— Requirement —
Could you write out all of the data again, word for word?

— Material shown —
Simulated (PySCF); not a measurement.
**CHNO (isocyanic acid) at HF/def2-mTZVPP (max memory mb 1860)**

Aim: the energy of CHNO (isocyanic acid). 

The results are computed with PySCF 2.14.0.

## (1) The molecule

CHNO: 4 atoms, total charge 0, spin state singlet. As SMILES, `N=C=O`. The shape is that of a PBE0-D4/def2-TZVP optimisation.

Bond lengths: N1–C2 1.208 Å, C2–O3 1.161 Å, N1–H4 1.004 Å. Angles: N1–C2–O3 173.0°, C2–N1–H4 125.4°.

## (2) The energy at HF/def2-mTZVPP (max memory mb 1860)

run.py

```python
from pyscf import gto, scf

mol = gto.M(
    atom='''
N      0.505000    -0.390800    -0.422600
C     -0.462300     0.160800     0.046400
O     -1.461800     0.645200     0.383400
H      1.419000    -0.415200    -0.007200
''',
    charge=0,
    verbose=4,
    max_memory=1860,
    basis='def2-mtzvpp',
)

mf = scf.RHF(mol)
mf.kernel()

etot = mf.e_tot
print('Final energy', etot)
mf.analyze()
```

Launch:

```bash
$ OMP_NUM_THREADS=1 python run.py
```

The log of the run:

— Task response —
Simulated (PySCF); not a measurement.
**CHNO (isocyanic acid) at HF/def2-mTZVPP (max memory mb 1860)**

Aim: the energy of CHNO (isocyanic acid). 

The results are computed with PySCF 2.14.0.

## (1) The molecule

CHNO: 4 atoms, total charge 0, spin state singlet. As SMILES, `N=C=O`. The shape is that of a PBE0-D4/def2-TZVP optimisation.

Bond lengths: N1–C2 1.208 Å, C2–O3 1.161 Å, N1–H4 1.004 Å. Angles: N1–C2–O3 173.0°, C2–N1–H4 125.4°.

## (2) The energy at HF/def2-mTZVPP (max memory mb 1860)

run.py

```python
from pyscf import gto, scf

mol = gto.M(
    atom='''
N      0.505000    -0.390800    -0.422600
C     -0.462300     0.160800     0.046400
O     -1.461800     0.645200     0.383400
H      1.419000    -0.415200    -0.007200
''',
    charge=0,
    verbose=4,
    max_memory=1860,
    basis='def2-mtzvpp',
)

mf = scf.RHF(mol)
mf.kernel()

etot = mf.e_tot
print('Final energy', etot)
mf.analyze()
```

Launch:

```bash
$ OMP_NUM_THREADS=1 python run.py
```

The log of the run:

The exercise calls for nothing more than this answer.